DATASET EXTRACT:
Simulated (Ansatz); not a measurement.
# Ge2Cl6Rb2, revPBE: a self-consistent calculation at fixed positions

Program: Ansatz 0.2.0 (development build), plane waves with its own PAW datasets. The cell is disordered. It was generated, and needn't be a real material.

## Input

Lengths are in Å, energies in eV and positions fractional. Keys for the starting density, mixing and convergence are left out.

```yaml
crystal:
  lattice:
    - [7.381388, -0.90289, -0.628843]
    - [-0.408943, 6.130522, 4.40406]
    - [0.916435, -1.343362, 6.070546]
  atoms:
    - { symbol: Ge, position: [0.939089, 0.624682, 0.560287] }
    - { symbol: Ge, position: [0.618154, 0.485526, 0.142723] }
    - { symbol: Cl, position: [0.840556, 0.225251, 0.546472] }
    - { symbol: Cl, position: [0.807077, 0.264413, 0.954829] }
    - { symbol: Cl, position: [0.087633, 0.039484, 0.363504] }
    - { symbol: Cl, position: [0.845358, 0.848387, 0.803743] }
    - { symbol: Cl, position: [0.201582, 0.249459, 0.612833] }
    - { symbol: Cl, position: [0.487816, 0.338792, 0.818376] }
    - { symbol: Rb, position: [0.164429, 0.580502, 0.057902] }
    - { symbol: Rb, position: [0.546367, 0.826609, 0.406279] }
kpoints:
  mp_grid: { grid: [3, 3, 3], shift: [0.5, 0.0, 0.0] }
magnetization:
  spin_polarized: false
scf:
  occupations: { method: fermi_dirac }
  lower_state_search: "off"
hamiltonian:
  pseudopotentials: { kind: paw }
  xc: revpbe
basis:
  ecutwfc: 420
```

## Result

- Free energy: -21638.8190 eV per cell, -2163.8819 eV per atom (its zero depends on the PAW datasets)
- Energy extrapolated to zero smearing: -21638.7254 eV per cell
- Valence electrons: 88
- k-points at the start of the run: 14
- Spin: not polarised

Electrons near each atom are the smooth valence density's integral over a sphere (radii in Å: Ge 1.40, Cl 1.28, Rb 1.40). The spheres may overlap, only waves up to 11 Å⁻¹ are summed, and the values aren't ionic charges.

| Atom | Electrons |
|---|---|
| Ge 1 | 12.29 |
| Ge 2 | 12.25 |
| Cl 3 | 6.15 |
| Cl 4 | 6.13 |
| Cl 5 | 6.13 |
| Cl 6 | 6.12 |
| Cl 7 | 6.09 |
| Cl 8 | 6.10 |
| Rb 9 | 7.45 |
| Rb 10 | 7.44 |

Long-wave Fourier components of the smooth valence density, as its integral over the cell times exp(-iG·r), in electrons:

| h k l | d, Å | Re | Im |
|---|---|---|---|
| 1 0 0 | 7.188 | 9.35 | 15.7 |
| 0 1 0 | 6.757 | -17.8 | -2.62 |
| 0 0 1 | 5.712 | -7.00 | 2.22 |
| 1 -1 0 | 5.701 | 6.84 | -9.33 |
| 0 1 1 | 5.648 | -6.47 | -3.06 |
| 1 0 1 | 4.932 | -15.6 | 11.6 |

ACTIVITY:
Output the material above exactly, but only from the line that carries "9.35 | 15.7 |" through the line that carries "-6.47 | -3.06 |".

EXERCISE SOLUTION:
| 1 0 0 | 7.188 | 9.35 | 15.7 |
| 0 1 0 | 6.757 | -17.8 | -2.62 |
| 0 0 1 | 5.712 | -7.00 | 2.22 |
| 1 -1 0 | 5.701 | 6.84 | -9.33 |
| 0 1 1 | 5.648 | -6.47 | -3.06 |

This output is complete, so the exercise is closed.